Information shown section start
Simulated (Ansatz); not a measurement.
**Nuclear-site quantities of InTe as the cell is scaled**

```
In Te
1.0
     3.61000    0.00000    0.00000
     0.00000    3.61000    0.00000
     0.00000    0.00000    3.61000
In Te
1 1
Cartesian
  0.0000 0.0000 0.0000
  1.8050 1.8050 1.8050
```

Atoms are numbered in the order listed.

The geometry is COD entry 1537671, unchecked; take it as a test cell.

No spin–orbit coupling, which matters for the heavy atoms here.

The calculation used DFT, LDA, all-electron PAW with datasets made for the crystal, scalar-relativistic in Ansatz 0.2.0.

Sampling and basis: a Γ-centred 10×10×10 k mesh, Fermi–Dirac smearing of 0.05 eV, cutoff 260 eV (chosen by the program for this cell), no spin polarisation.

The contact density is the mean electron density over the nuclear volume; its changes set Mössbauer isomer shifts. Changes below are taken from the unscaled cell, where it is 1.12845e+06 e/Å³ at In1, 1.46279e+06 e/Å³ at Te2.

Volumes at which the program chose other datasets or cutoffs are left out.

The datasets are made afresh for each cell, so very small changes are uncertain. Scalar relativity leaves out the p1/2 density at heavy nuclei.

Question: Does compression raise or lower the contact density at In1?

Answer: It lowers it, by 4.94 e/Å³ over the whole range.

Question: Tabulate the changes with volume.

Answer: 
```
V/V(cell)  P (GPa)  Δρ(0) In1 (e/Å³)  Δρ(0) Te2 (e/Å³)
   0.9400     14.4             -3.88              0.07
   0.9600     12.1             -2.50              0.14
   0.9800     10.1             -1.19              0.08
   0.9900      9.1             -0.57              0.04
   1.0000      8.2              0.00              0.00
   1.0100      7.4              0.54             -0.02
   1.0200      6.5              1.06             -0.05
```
Information shown section end

▸ **Work item**
All lines from the opening of the material through the line that contains "The calculation used" are to be printed exactly, with no others.

▸ **Answer space**
Simulated (Ansatz); not a measurement.
**Nuclear-site quantities of InTe as the cell is scaled**

```
In Te
1.0
     3.61000    0.00000    0.00000
     0.00000    3.61000    0.00000
     0.00000    0.00000    3.61000
In Te
1 1
Cartesian
  0.0000 0.0000 0.0000
  1.8050 1.8050 1.8050
```

Atoms are numbered in the order listed.

The geometry is COD entry 1537671, unchecked; take it as a test cell.

No spin–orbit coupling, which matters for the heavy atoms here.

The calculation used DFT, LDA, all-electron PAW with datasets made for the crystal, scalar-relativistic in Ansatz 0.2.0.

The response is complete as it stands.